=== Begin Enclosure ===
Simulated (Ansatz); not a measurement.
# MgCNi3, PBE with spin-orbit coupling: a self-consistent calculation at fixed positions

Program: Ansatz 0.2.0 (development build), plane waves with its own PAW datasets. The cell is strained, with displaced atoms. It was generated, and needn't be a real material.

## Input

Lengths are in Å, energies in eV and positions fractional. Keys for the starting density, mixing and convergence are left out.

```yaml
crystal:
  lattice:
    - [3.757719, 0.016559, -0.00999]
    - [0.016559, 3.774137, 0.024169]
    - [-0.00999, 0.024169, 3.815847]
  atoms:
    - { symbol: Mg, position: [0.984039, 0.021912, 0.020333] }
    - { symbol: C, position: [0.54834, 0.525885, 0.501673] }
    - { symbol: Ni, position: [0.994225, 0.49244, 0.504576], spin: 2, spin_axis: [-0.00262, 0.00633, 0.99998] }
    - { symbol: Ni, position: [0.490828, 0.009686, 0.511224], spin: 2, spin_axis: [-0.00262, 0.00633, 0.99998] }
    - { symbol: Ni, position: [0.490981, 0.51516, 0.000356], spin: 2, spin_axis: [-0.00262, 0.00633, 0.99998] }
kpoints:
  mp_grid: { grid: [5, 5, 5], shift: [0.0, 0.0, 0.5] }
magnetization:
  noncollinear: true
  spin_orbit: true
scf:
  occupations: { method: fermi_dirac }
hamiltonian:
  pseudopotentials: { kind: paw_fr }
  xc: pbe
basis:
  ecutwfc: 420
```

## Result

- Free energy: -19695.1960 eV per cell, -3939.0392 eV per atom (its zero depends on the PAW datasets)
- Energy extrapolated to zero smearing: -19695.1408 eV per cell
=== End Enclosure ===

→ **Work instruction**:
Repeat each entry above, keeping every word exact.

→ **Exercise output**:
Simulated (Ansatz); not a measurement.
# MgCNi3, PBE with spin-orbit coupling: a self-consistent calculation at fixed positions

Program: Ansatz 0.2.0 (development build), plane waves with its own PAW datasets. The cell is strained, with displaced atoms. It was generated, and needn't be a real material.

## Input

Lengths are in Å, energies in eV and positions fractional. Keys for the starting density, mixing and convergence are left out.

```yaml
crystal:
  lattice:
    - [3.757719, 0.016559, -0.00999]
    - [0.016559, 3.774137, 0.024169]
    - [-0.00999, 0.024169, 3.815847]
  atoms:
    - { symbol: Mg, position: [0.984039, 0.021912, 0.020333] }
    - { symbol: C, position: [0.54834, 0.525885, 0.501673] }
    - { symbol: Ni, position: [0.994225, 0.49244, 0.504576], spin: 2, spin_axis: [-0.00262, 0.00633, 0.99998] }
    - { symbol: Ni, position: [0.490828, 0.009686, 0.511224], spin: 2, spin_axis: [-0.00262, 0.00633, 0.99998] }
    - { symbol: Ni, position: [0.490981, 0.51516, 0.000356], spin: 2, spin_axis: [-0.00262, 0.00633, 0.99998] }
kpoints:
  mp_grid: { grid: [5, 5, 5], shift: [0.0, 0.0, 0.5] }
magnetization:
  noncollinear: true
  spin_orbit: true
scf:
  occupations: { method: fermi_dirac }
hamiltonian:
  pseudopotentials: { kind: paw_fr }
  xc: pbe
basis:
  ecutwfc: 420
```

## Result

- Free energy: -19695.1960 eV per cell, -3939.0392 eV per atom (its zero depends on the PAW datasets)
- Energy extrapolated to zero smearing: -19695.1408 eV per cell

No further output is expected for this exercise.